>>>
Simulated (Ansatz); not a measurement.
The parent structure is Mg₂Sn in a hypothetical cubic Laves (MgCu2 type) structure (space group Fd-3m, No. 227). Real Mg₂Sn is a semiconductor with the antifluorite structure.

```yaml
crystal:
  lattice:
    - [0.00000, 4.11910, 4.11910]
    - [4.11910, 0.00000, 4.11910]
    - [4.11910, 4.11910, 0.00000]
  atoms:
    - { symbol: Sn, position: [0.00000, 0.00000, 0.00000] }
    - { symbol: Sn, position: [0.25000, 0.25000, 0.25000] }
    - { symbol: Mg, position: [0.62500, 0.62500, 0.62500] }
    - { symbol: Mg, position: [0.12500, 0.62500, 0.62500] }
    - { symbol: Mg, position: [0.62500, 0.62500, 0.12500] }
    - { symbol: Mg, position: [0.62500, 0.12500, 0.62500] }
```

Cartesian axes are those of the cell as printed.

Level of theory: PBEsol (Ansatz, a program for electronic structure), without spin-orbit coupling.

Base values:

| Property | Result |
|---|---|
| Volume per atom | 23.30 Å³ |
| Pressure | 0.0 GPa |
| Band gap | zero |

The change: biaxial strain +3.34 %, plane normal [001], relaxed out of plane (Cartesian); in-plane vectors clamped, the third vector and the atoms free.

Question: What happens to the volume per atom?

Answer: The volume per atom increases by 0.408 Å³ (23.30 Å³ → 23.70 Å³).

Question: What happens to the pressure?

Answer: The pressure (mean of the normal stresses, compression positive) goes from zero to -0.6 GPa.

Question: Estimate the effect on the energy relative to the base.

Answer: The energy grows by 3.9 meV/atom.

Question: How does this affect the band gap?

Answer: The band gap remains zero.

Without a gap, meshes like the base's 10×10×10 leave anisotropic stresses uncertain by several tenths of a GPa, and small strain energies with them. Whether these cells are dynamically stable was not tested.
<<<

*BRIEF*. Above are the records; print exactly the lines from the line with "Level of theory: PBEsol" to the line with "Question: What happens to the pressure?", including both, and nothing else.

*WRITTEN RESPONSE*.
Level of theory: PBEsol (Ansatz, a program for electronic structure), without spin-orbit coupling.

Base values:

| Property | Result |
|---|---|
| Volume per atom | 23.30 Å³ |
| Pressure | 0.0 GPa |
| Band gap | zero |

The change: biaxial strain +3.34 %, plane normal [001], relaxed out of plane (Cartesian); in-plane vectors clamped, the third vector and the atoms free.

Question: What happens to the volume per atom?

Answer: The volume per atom increases by 0.408 Å³ (23.30 Å³ → 23.70 Å³).

Question: What happens to the pressure?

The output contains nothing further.